Supplied records:
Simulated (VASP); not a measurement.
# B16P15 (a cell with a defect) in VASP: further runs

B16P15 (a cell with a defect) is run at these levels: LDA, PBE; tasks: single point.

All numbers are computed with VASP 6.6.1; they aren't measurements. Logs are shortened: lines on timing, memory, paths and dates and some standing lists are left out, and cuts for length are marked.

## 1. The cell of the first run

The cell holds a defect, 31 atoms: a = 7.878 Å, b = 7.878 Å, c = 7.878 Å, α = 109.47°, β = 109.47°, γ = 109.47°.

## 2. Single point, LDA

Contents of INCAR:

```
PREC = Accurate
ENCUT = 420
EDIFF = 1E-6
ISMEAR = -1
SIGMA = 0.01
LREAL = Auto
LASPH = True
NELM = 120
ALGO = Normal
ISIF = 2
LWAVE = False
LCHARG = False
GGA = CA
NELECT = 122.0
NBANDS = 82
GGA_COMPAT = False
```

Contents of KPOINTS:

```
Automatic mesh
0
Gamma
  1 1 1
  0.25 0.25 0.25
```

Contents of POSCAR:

Work task:
Output the records above, each one exactly, with none left out.

Exercise answer:
Simulated (VASP); not a measurement.
# B16P15 (a cell with a defect) in VASP: further runs

B16P15 (a cell with a defect) is run at these levels: LDA, PBE; tasks: single point.

All numbers are computed with VASP 6.6.1; they aren't measurements. Logs are shortened: lines on timing, memory, paths and dates and some standing lists are left out, and cuts for length are marked.

## 1. The cell of the first run

The cell holds a defect, 31 atoms: a = 7.878 Å, b = 7.878 Å, c = 7.878 Å, α = 109.47°, β = 109.47°, γ = 109.47°.

## 2. Single point, LDA

Contents of INCAR:

```
PREC = Accurate
ENCUT = 420
EDIFF = 1E-6
ISMEAR = -1
SIGMA = 0.01
LREAL = Auto
LASPH = True
NELM = 120
ALGO = Normal
ISIF = 2
LWAVE = False
LCHARG = False
GGA = CA
NELECT = 122.0
NBANDS = 82
GGA_COMPAT = False
```

Contents of KPOINTS:

```
Automatic mesh
0
Gamma
  1 1 1
  0.25 0.25 0.25
```

Contents of POSCAR:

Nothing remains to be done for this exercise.